▶ **Work order**
Transcribe all of the records exactly, leaving every line as it is.

▶ **Supplied records**
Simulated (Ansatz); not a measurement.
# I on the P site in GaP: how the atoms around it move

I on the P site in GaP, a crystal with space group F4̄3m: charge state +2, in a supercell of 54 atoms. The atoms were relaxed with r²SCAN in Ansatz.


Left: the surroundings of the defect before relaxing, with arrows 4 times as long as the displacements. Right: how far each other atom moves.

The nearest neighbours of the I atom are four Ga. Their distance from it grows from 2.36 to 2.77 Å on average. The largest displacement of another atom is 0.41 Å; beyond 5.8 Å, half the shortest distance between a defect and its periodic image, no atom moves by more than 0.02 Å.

▶ **Answer space**
Simulated (Ansatz); not a measurement.
# I on the P site in GaP: how the atoms around it move

I on the P site in GaP, a crystal with space group F4̄3m: charge state +2, in a supercell of 54 atoms. The atoms were relaxed with r²SCAN in Ansatz.


Left: the surroundings of the defect before relaxing, with arrows 4 times as long as the displacements. Right: how far each other atom moves.

The nearest neighbours of the I atom are four Ga. Their distance from it grows from 2.36 to 2.77 Å on average. The largest displacement of another atom is 0.41 Å; beyond 5.8 Å, half the shortest distance between a defect and its periodic image, no atom moves by more than 0.02 Å.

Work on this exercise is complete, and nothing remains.